● **RECORDS PROVIDED**
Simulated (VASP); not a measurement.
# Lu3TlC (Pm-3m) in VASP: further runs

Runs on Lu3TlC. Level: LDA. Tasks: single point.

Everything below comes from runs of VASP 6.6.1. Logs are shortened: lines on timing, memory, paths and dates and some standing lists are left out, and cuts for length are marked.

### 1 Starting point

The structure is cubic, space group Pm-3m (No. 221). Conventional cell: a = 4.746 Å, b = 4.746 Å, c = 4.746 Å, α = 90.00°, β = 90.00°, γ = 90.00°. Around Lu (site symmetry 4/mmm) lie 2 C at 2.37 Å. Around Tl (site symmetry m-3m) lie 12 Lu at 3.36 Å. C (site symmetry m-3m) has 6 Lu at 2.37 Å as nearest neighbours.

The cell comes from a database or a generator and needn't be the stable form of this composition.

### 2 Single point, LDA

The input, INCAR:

● **REQUIREMENT**
Nothing in the records above may be left out when you repeat them exactly.

● **SOLUTION**
Simulated (VASP); not a measurement.
# Lu3TlC (Pm-3m) in VASP: further runs

Runs on Lu3TlC. Level: LDA. Tasks: single point.

Everything below comes from runs of VASP 6.6.1. Logs are shortened: lines on timing, memory, paths and dates and some standing lists are left out, and cuts for length are marked.

### 1 Starting point

The structure is cubic, space group Pm-3m (No. 221). Conventional cell: a = 4.746 Å, b = 4.746 Å, c = 4.746 Å, α = 90.00°, β = 90.00°, γ = 90.00°. Around Lu (site symmetry 4/mmm) lie 2 C at 2.37 Å. Around Tl (site symmetry m-3m) lie 12 Lu at 3.36 Å. C (site symmetry m-3m) has 6 Lu at 2.37 Å as nearest neighbours.

The cell comes from a database or a generator and needn't be the stable form of this composition.

### 2 Single point, LDA

The input, INCAR:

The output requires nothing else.